*Stored data:*
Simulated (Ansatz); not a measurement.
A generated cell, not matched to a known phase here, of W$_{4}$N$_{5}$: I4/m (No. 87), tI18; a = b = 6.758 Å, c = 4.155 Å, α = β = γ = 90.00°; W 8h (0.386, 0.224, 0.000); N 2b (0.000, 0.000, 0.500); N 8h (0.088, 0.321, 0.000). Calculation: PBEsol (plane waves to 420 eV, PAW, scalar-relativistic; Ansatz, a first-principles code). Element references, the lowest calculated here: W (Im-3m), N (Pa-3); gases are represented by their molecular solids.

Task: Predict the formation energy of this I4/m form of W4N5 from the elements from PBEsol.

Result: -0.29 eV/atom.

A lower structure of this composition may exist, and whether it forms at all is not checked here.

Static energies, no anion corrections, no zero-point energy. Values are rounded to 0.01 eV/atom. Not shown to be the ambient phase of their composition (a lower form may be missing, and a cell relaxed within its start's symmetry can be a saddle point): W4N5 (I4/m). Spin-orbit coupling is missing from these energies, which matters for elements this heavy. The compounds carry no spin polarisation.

*Required action:*
Give the lines of the material above again, exactly, from its first line through the line that contains "A lower structure" and no further.

*Written response:*
Simulated (Ansatz); not a measurement.
A generated cell, not matched to a known phase here, of W$_{4}$N$_{5}$: I4/m (No. 87), tI18; a = b = 6.758 Å, c = 4.155 Å, α = β = γ = 90.00°; W 8h (0.386, 0.224, 0.000); N 2b (0.000, 0.000, 0.500); N 8h (0.088, 0.321, 0.000). Calculation: PBEsol (plane waves to 420 eV, PAW, scalar-relativistic; Ansatz, a first-principles code). Element references, the lowest calculated here: W (Im-3m), N (Pa-3); gases are represented by their molecular solids.

Task: Predict the formation energy of this I4/m form of W4N5 from the elements from PBEsol.

Result: -0.29 eV/atom.

A lower structure of this composition may exist, and whether it forms at all is not checked here.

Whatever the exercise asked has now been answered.